BRIEF: Could each entry be returned exactly as it appears?

RECORDS SHOWN:
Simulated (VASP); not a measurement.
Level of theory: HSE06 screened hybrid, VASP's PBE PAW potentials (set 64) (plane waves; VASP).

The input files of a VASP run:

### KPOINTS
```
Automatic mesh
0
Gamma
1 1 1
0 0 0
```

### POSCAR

YOUR RESPONSE:
Simulated (VASP); not a measurement.
Level of theory: HSE06 screened hybrid, VASP's PBE PAW potentials (set 64) (plane waves; VASP).

The input files of a VASP run:

### KPOINTS
```
Automatic mesh
0
Gamma
1 1 1
0 0 0
```

### POSCAR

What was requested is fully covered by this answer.